● Required action:
Please transcribe the data that follows exactly, from its first line through the line that contains "One atom of".

┌──

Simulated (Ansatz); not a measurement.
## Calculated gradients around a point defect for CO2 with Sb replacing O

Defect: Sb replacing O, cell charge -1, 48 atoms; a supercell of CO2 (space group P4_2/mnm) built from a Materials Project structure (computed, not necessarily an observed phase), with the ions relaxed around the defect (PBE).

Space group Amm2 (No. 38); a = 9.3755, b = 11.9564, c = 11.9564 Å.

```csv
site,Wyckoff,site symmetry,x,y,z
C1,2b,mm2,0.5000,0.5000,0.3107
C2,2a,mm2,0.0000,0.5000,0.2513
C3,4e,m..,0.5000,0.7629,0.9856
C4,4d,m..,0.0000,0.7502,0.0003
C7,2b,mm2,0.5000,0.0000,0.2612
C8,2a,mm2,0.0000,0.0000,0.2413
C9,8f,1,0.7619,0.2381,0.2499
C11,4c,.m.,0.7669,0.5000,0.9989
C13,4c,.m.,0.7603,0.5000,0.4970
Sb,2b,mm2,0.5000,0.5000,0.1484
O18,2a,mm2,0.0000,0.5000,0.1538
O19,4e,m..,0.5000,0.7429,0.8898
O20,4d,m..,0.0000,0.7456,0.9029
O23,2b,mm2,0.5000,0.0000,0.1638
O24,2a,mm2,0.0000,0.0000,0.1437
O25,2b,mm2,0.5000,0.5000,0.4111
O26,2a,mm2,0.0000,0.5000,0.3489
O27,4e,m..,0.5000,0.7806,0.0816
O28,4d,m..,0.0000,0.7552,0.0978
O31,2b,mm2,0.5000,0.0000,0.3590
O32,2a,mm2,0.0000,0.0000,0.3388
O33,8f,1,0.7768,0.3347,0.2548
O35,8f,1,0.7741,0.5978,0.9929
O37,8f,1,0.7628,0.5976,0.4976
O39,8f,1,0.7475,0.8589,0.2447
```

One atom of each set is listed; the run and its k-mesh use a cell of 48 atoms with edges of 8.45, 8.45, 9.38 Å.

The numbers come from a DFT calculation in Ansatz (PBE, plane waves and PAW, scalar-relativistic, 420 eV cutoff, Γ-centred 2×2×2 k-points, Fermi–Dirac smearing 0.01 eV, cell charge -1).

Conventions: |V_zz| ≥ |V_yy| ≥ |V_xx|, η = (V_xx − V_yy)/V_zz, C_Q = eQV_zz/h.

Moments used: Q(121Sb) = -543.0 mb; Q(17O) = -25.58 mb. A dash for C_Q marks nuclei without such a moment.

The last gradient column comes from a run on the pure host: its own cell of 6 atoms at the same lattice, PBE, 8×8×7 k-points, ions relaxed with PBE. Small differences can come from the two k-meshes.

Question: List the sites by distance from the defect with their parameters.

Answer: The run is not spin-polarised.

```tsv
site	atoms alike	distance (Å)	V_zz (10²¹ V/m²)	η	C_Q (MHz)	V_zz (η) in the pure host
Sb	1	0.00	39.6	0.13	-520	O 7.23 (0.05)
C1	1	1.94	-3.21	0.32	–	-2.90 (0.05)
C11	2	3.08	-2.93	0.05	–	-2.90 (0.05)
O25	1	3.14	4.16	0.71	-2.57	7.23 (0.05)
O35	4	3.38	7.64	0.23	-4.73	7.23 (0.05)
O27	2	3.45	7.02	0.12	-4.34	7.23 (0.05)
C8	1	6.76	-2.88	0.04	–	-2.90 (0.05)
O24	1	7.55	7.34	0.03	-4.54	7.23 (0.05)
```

└──

● Exercise solution:
Simulated (Ansatz); not a measurement.
## Calculated gradients around a point defect for CO2 with Sb replacing O

Defect: Sb replacing O, cell charge -1, 48 atoms; a supercell of CO2 (space group P4_2/mnm) built from a Materials Project structure (computed, not necessarily an observed phase), with the ions relaxed around the defect (PBE).

Space group Amm2 (No. 38); a = 9.3755, b = 11.9564, c = 11.9564 Å.

```csv
site,Wyckoff,site symmetry,x,y,z
C1,2b,mm2,0.5000,0.5000,0.3107
C2,2a,mm2,0.0000,0.5000,0.2513
C3,4e,m..,0.5000,0.7629,0.9856
C4,4d,m..,0.0000,0.7502,0.0003
C7,2b,mm2,0.5000,0.0000,0.2612
C8,2a,mm2,0.0000,0.0000,0.2413
C9,8f,1,0.7619,0.2381,0.2499
C11,4c,.m.,0.7669,0.5000,0.9989
C13,4c,.m.,0.7603,0.5000,0.4970
Sb,2b,mm2,0.5000,0.5000,0.1484
O18,2a,mm2,0.0000,0.5000,0.1538
O19,4e,m..,0.5000,0.7429,0.8898
O20,4d,m..,0.0000,0.7456,0.9029
O23,2b,mm2,0.5000,0.0000,0.1638
O24,2a,mm2,0.0000,0.0000,0.1437
O25,2b,mm2,0.5000,0.5000,0.4111
O26,2a,mm2,0.0000,0.5000,0.3489
O27,4e,m..,0.5000,0.7806,0.0816
O28,4d,m..,0.0000,0.7552,0.0978
O31,2b,mm2,0.5000,0.0000,0.3590
O32,2a,mm2,0.0000,0.0000,0.3388
O33,8f,1,0.7768,0.3347,0.2548
O35,8f,1,0.7741,0.5978,0.9929
O37,8f,1,0.7628,0.5976,0.4976
O39,8f,1,0.7475,0.8589,0.2447
```

One atom of each set is listed; the run and its k-mesh use a cell of 48 atoms with edges of 8.45, 8.45, 9.38 Å.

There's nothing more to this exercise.